* _Entries shown_:
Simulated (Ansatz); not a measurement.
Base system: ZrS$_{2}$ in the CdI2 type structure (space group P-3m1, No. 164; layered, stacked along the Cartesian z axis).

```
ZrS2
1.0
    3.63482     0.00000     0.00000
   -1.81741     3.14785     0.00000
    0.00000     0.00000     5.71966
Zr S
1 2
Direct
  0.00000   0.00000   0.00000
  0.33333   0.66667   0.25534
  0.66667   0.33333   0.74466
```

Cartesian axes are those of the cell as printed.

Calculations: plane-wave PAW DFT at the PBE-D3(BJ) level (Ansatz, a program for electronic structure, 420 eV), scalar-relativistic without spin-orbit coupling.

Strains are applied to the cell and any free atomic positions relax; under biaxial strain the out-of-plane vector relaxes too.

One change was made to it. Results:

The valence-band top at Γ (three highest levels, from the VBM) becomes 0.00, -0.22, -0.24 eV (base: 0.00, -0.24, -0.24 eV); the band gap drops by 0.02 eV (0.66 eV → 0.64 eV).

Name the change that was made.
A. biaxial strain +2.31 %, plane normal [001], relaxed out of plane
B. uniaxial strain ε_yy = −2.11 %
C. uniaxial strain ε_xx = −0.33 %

* _Work instruction_:
Quote exactly the first line of the entries and every line after it, stopping with the line that contains "Calculations: plane-wave PAW".

* _Your solution_:
Simulated (Ansatz); not a measurement.
Base system: ZrS$_{2}$ in the CdI2 type structure (space group P-3m1, No. 164; layered, stacked along the Cartesian z axis).

```
ZrS2
1.0
    3.63482     0.00000     0.00000
   -1.81741     3.14785     0.00000
    0.00000     0.00000     5.71966
Zr S
1 2
Direct
  0.00000   0.00000   0.00000
  0.33333   0.66667   0.25534
  0.66667   0.33333   0.74466
```

Cartesian axes are those of the cell as printed.

Calculations: plane-wave PAW DFT at the PBE-D3(BJ) level (Ansatz, a program for electronic structure, 420 eV), scalar-relativistic without spin-orbit coupling.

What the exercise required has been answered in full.